» EXTRACTED RECORDS:
[Start of section]

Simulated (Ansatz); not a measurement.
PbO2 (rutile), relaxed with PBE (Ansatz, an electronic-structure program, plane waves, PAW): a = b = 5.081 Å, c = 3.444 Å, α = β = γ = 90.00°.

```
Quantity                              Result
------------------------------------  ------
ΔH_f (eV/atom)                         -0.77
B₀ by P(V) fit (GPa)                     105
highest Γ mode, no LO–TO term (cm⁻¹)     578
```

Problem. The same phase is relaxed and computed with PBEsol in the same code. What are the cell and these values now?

[End of section]

» REQUIRED ACTION:
Without altering anything, print all of the data again.

» EXERCISE OUTPUT:
Simulated (Ansatz); not a measurement.
PbO2 (rutile), relaxed with PBE (Ansatz, an electronic-structure program, plane waves, PAW): a = b = 5.081 Å, c = 3.444 Å, α = β = γ = 90.00°.

```
Quantity                              Result
------------------------------------  ------
ΔH_f (eV/atom)                         -0.77
B₀ by P(V) fit (GPa)                     105
highest Γ mode, no LO–TO term (cm⁻¹)     578
```

Problem. The same phase is relaxed and computed with PBEsol in the same code. What are the cell and these values now?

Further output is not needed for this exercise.